[[ SUPPLIED INFORMATION open ]]
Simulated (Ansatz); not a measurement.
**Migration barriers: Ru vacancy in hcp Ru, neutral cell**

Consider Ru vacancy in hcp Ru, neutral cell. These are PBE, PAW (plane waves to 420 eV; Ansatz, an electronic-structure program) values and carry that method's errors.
[[ SUPPLIED INFORMATION closed ]]

ASSIGNED TASK: A complete, exact repeat of the records is the required answer.

EXERCISE SOLUTION:
Simulated (Ansatz); not a measurement.
**Migration barriers: Ru vacancy in hcp Ru, neutral cell**

Consider Ru vacancy in hcp Ru, neutral cell. These are PBE, PAW (plane waves to 420 eV; Ansatz, an electronic-structure program) values and carry that method's errors.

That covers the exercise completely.